» WORK TASK: Look through the records below for the line with "9 further runs". Return that line and each one after it up to and including the line with "## (2) The energy at UHF/STO-3G (run 1)", exactly.

┄┄┄┄┄┄

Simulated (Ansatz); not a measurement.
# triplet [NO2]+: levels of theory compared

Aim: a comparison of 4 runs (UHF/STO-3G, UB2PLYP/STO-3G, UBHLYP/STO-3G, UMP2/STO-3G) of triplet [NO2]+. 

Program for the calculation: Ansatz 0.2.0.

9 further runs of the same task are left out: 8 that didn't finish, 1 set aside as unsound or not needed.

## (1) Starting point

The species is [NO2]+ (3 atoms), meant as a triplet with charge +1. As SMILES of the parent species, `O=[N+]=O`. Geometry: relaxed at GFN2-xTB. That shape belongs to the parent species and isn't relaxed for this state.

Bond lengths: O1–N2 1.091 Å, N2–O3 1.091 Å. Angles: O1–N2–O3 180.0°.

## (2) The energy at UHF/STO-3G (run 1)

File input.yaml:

┄┄┄┄┄┄

» TASK SOLUTION:
9 further runs of the same task are left out: 8 that didn't finish, 1 set aside as unsound or not needed.

## (1) Starting point

The species is [NO2]+ (3 atoms), meant as a triplet with charge +1. As SMILES of the parent species, `O=[N+]=O`. Geometry: relaxed at GFN2-xTB. That shape belongs to the parent species and isn't relaxed for this state.

Bond lengths: O1–N2 1.091 Å, N2–O3 1.091 Å. Angles: O1–N2–O3 180.0°.

## (2) The energy at UHF/STO-3G (run 1)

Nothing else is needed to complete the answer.